**WORK INSTRUCTION:**
Copy out exactly the lines from the first line of the material below through the line containing "Gas-phase reaction: 2", and nothing beyond them.

DATA EXTRACT below:

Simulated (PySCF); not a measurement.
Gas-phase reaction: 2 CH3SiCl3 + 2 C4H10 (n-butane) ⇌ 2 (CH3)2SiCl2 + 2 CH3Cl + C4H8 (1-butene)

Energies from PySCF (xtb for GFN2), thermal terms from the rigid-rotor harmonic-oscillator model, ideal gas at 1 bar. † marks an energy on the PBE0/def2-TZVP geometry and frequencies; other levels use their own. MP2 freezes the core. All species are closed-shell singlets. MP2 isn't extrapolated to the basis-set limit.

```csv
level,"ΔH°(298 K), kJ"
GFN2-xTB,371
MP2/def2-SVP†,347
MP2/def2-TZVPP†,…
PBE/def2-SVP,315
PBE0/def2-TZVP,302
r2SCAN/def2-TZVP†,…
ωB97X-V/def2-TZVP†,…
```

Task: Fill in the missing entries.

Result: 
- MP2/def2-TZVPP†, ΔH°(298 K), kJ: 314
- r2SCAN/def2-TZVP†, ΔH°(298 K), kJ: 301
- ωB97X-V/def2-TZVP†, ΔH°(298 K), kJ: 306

End of DATA EXTRACT.

**TASK OUTPUT:**
Simulated (PySCF); not a measurement.
Gas-phase reaction: 2 CH3SiCl3 + 2 C4H10 (n-butane) ⇌ 2 (CH3)2SiCl2 + 2 CH3Cl + C4H8 (1-butene)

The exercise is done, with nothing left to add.